* **INPUT DATA**:
════════

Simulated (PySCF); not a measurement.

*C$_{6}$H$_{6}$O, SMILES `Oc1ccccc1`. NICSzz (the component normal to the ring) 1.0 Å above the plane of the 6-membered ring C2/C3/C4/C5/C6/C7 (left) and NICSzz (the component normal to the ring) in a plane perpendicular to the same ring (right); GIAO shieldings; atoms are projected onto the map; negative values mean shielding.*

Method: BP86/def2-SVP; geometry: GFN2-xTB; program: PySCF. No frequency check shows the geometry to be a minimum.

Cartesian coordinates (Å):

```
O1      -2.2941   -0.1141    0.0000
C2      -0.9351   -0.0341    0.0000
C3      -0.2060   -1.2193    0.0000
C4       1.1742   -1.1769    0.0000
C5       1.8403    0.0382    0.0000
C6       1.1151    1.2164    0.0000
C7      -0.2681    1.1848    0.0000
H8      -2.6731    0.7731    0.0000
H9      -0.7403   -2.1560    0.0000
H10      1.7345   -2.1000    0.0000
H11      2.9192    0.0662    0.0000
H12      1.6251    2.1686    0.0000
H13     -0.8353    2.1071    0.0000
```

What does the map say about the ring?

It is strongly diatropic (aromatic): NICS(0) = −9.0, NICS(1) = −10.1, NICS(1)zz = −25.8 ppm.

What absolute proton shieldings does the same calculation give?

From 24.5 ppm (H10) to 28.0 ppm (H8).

════════

* **ACTIVITY**:
Taking the listing above as the source, transcribe only the lines starting at the line with "Method: BP86/def2-SVP; geometry: GFN2-xTB;" and going through the line with "What absolute proton", unaltered and with both ends included.

* **TASK SOLUTION**:
Method: BP86/def2-SVP; geometry: GFN2-xTB; program: PySCF. No frequency check shows the geometry to be a minimum.

Cartesian coordinates (Å):

```
O1      -2.2941   -0.1141    0.0000
C2      -0.9351   -0.0341    0.0000
C3      -0.2060   -1.2193    0.0000
C4       1.1742   -1.1769    0.0000
C5       1.8403    0.0382    0.0000
C6       1.1151    1.2164    0.0000
C7      -0.2681    1.1848    0.0000
H8      -2.6731    0.7731    0.0000
H9      -0.7403   -2.1560    0.0000
H10      1.7345   -2.1000    0.0000
H11      2.9192    0.0662    0.0000
H12      1.6251    2.1686    0.0000
H13     -0.8353    2.1071    0.0000
```

What does the map say about the ring?

It is strongly diatropic (aromatic): NICS(0) = −9.0, NICS(1) = −10.1, NICS(1)zz = −25.8 ppm.

What absolute proton shieldings does the same calculation give?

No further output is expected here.